**** EXCERPTED DATA ****

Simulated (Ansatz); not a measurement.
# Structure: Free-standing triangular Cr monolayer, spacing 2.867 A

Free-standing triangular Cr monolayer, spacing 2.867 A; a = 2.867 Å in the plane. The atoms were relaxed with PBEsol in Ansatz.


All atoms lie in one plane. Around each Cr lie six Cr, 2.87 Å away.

****

Exact lines only, please: output the listing from the first line to the line with "Free-standing triangular Cr monolayer, spacing 2.867 A;", both included.

Simulated (Ansatz); not a measurement.
# Structure: Free-standing triangular Cr monolayer, spacing 2.867 A

Free-standing triangular Cr monolayer, spacing 2.867 A; a = 2.867 Å in the plane. The atoms were relaxed with PBEsol in Ansatz.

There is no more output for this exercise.